#### Record extracts:
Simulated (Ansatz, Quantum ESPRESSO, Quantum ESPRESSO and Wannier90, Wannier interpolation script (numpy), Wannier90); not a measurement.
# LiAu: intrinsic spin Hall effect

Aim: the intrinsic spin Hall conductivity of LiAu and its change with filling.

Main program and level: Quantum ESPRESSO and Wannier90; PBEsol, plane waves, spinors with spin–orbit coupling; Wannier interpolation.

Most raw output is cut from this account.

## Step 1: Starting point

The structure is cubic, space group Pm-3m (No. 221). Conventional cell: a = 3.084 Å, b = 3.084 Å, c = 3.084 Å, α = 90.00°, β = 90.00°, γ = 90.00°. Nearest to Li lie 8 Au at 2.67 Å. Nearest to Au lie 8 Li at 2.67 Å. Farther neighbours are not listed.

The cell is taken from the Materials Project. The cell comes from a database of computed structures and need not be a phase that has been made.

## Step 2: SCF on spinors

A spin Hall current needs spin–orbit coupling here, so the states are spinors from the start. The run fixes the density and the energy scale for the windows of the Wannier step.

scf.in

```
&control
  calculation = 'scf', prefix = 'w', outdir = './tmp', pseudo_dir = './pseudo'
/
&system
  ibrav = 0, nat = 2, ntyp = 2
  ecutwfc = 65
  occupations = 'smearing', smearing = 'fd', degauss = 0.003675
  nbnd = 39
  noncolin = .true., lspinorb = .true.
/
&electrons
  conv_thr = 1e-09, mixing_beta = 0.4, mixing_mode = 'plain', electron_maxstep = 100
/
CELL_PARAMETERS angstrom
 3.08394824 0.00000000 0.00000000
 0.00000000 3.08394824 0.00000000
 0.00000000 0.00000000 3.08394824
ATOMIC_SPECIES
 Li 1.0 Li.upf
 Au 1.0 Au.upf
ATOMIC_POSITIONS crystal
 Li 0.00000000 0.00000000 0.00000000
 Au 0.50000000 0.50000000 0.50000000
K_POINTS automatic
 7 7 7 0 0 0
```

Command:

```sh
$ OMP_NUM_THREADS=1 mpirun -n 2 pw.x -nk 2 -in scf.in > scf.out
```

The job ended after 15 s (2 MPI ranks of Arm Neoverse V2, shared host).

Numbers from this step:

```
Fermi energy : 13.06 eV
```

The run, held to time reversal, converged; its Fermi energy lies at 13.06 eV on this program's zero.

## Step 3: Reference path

#### Assignment:
Copy the entries above exactly, but only from the line holding "Main program and" through the line holding "## Step 1: Starting point", both included.

#### Answer section:
Main program and level: Quantum ESPRESSO and Wannier90; PBEsol, plane waves, spinors with spin–orbit coupling; Wannier interpolation.

Most raw output is cut from this account.

## Step 1: Starting point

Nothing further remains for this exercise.